§ §
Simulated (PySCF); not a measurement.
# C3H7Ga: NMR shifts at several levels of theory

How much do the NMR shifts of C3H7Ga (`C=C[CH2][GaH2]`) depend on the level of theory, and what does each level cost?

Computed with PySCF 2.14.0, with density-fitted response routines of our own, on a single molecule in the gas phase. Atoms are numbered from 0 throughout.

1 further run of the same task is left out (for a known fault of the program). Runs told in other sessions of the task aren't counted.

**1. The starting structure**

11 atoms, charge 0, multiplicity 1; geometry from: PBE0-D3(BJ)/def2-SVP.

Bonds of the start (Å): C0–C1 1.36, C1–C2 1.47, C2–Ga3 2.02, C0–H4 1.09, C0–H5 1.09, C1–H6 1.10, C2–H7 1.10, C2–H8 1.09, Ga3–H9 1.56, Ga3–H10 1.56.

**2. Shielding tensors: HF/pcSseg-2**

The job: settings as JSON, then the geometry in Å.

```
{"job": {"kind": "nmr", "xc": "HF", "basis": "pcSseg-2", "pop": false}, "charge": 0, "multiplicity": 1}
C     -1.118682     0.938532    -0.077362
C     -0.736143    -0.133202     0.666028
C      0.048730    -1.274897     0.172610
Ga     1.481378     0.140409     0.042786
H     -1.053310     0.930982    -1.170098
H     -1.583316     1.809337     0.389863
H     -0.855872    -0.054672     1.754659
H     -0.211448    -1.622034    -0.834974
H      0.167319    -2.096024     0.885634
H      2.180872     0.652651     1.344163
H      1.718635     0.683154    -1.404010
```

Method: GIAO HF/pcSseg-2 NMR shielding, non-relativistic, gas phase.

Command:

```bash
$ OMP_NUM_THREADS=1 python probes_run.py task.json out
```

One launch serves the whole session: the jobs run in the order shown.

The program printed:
§ §

**Action item**
Nothing beyond the lines from the start of the entries through the line with "One launch serves" should appear. Repeat those lines exactly, both ends included.

**Written response**
Simulated (PySCF); not a measurement.
# C3H7Ga: NMR shifts at several levels of theory

How much do the NMR shifts of C3H7Ga (`C=C[CH2][GaH2]`) depend on the level of theory, and what does each level cost?

Computed with PySCF 2.14.0, with density-fitted response routines of our own, on a single molecule in the gas phase. Atoms are numbered from 0 throughout.

1 further run of the same task is left out (for a known fault of the program). Runs told in other sessions of the task aren't counted.

**1. The starting structure**

11 atoms, charge 0, multiplicity 1; geometry from: PBE0-D3(BJ)/def2-SVP.

Bonds of the start (Å): C0–C1 1.36, C1–C2 1.47, C2–Ga3 2.02, C0–H4 1.09, C0–H5 1.09, C1–H6 1.10, C2–H7 1.10, C2–H8 1.09, Ga3–H9 1.56, Ga3–H10 1.56.

**2. Shielding tensors: HF/pcSseg-2**

The job: settings as JSON, then the geometry in Å.

```
{"job": {"kind": "nmr", "xc": "HF", "basis": "pcSseg-2", "pop": false}, "charge": 0, "multiplicity": 1}
C     -1.118682     0.938532    -0.077362
C     -0.736143    -0.133202     0.666028
C      0.048730    -1.274897     0.172610
Ga     1.481378     0.140409     0.042786
H     -1.053310     0.930982    -1.170098
H     -1.583316     1.809337     0.389863
H     -0.855872    -0.054672     1.754659
H     -0.211448    -1.622034    -0.834974
H      0.167319    -2.096024     0.885634
H      2.180872     0.652651     1.344163
H      1.718635     0.683154    -1.404010
```

Method: GIAO HF/pcSseg-2 NMR shielding, non-relativistic, gas phase.

Command:

```bash
$ OMP_NUM_THREADS=1 python probes_run.py task.json out
```

One launch serves the whole session: the jobs run in the order shown.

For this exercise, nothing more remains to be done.